RECORD SET:
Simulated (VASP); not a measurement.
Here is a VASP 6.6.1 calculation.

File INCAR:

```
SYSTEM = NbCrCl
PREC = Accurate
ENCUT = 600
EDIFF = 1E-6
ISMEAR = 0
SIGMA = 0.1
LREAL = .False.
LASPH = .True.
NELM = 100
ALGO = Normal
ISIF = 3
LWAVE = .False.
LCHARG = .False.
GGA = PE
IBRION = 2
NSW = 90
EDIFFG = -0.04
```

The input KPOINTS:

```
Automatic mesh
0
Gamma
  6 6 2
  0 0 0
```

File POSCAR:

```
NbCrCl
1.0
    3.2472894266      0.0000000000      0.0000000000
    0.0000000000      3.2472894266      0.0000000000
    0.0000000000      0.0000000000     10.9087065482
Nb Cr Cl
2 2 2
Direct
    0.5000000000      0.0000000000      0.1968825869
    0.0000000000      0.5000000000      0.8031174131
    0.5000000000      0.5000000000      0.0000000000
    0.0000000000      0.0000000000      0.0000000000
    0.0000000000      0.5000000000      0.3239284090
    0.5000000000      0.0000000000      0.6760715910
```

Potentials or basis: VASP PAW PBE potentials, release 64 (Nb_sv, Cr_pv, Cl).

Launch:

ACTIVITY: Restate the full data above, keeping each word intact.

REPLY:
Simulated (VASP); not a measurement.
Here is a VASP 6.6.1 calculation.

File INCAR:

```
SYSTEM = NbCrCl
PREC = Accurate
ENCUT = 600
EDIFF = 1E-6
ISMEAR = 0
SIGMA = 0.1
LREAL = .False.
LASPH = .True.
NELM = 100
ALGO = Normal
ISIF = 3
LWAVE = .False.
LCHARG = .False.
GGA = PE
IBRION = 2
NSW = 90
EDIFFG = -0.04
```

The input KPOINTS:

```
Automatic mesh
0
Gamma
  6 6 2
  0 0 0
```

File POSCAR:

```
NbCrCl
1.0
    3.2472894266      0.0000000000      0.0000000000
    0.0000000000      3.2472894266      0.0000000000
    0.0000000000      0.0000000000     10.9087065482
Nb Cr Cl
2 2 2
Direct
    0.5000000000      0.0000000000      0.1968825869
    0.0000000000      0.5000000000      0.8031174131
    0.5000000000      0.5000000000      0.0000000000
    0.0000000000      0.0000000000      0.0000000000
    0.0000000000      0.5000000000      0.3239284090
    0.5000000000      0.0000000000      0.6760715910
```

Potentials or basis: VASP PAW PBE potentials, release 64 (Nb_sv, Cr_pv, Cl).

Launch:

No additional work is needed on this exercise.